╭─ Dataset content

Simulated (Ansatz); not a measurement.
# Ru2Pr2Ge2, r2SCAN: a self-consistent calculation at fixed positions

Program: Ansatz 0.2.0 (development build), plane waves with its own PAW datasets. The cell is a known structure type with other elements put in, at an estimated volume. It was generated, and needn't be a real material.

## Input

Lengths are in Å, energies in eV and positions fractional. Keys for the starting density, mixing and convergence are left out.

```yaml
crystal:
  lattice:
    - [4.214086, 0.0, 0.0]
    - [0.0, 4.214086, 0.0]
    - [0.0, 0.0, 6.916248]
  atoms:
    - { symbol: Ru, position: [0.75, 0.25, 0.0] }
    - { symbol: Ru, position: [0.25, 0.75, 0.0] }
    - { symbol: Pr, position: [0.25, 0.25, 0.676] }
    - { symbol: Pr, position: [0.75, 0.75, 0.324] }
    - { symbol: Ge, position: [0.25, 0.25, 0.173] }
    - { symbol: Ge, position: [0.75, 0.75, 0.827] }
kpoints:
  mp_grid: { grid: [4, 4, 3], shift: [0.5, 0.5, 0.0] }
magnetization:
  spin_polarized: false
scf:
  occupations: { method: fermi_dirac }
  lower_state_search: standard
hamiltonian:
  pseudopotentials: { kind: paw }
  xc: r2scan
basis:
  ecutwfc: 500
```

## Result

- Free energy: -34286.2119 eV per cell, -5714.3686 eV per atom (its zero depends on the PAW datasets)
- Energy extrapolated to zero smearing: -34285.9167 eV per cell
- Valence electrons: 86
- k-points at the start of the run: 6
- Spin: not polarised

╰─

▶ **Requirement**: So that the data stays intact, repeat all of it exactly.

▶ **Task response**:
Simulated (Ansatz); not a measurement.
# Ru2Pr2Ge2, r2SCAN: a self-consistent calculation at fixed positions

Program: Ansatz 0.2.0 (development build), plane waves with its own PAW datasets. The cell is a known structure type with other elements put in, at an estimated volume. It was generated, and needn't be a real material.

## Input

Lengths are in Å, energies in eV and positions fractional. Keys for the starting density, mixing and convergence are left out.

```yaml
crystal:
  lattice:
    - [4.214086, 0.0, 0.0]
    - [0.0, 4.214086, 0.0]
    - [0.0, 0.0, 6.916248]
  atoms:
    - { symbol: Ru, position: [0.75, 0.25, 0.0] }
    - { symbol: Ru, position: [0.25, 0.75, 0.0] }
    - { symbol: Pr, position: [0.25, 0.25, 0.676] }
    - { symbol: Pr, position: [0.75, 0.75, 0.324] }
    - { symbol: Ge, position: [0.25, 0.25, 0.173] }
    - { symbol: Ge, position: [0.75, 0.75, 0.827] }
kpoints:
  mp_grid: { grid: [4, 4, 3], shift: [0.5, 0.5, 0.0] }
magnetization:
  spin_polarized: false
scf:
  occupations: { method: fermi_dirac }
  lower_state_search: standard
hamiltonian:
  pseudopotentials: { kind: paw }
  xc: r2scan
basis:
  ecutwfc: 500
```

## Result

- Free energy: -34286.2119 eV per cell, -5714.3686 eV per atom (its zero depends on the PAW datasets)
- Energy extrapolated to zero smearing: -34285.9167 eV per cell
- Valence electrons: 86
- k-points at the start of the run: 6
- Spin: not polarised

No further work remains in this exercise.